| Information given |

====

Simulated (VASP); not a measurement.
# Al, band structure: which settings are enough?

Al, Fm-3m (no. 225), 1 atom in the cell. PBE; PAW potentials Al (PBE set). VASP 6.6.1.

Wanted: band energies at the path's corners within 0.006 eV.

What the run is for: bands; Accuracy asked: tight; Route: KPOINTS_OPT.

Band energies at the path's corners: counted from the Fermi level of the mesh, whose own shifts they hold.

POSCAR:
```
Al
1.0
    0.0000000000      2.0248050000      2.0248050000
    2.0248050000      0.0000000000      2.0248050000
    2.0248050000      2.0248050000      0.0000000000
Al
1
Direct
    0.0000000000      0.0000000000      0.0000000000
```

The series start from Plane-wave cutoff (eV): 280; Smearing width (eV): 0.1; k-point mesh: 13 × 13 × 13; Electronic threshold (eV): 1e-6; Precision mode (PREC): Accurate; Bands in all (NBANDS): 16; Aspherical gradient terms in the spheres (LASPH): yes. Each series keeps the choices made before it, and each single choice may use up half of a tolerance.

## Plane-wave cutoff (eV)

====

| Assignment |
Only the lines above starting at the line that holds "Wanted: band energies" and ending at the line that holds "The series start" are to be repeated, exactly and in full.

| Answer section |
Wanted: band energies at the path's corners within 0.006 eV.

What the run is for: bands; Accuracy asked: tight; Route: KPOINTS_OPT.

Band energies at the path's corners: counted from the Fermi level of the mesh, whose own shifts they hold.

POSCAR:
```
Al
1.0
    0.0000000000      2.0248050000      2.0248050000
    2.0248050000      0.0000000000      2.0248050000
    2.0248050000      2.0248050000      0.0000000000
Al
1
Direct
    0.0000000000      0.0000000000      0.0000000000
```

The series start from Plane-wave cutoff (eV): 280; Smearing width (eV): 0.1; k-point mesh: 13 × 13 × 13; Electronic threshold (eV): 1e-6; Precision mode (PREC): Accurate; Bands in all (NBANDS): 16; Aspherical gradient terms in the spheres (LASPH): yes. Each series keeps the choices made before it, and each single choice may use up half of a tolerance.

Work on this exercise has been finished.